Material supplied START

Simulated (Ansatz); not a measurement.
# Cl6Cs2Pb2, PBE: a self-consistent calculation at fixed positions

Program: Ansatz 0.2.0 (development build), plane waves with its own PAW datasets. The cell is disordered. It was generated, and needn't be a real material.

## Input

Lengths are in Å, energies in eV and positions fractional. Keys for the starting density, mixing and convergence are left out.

Material supplied END

◆ Task item
Every record above needs to be copied exactly.

◆ Task answer
Simulated (Ansatz); not a measurement.
# Cl6Cs2Pb2, PBE: a self-consistent calculation at fixed positions

Program: Ansatz 0.2.0 (development build), plane waves with its own PAW datasets. The cell is disordered. It was generated, and needn't be a real material.

## Input

Lengths are in Å, energies in eV and positions fractional. Keys for the starting density, mixing and convergence are left out.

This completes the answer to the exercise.